>>>>>
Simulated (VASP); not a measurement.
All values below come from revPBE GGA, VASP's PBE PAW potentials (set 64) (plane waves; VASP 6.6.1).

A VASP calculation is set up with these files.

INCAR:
<<<<<

▶ Work task: Word for word, write out the data.

▶ Task response:
Simulated (VASP); not a measurement.
All values below come from revPBE GGA, VASP's PBE PAW potentials (set 64) (plane waves; VASP 6.6.1).

A VASP calculation is set up with these files.

INCAR:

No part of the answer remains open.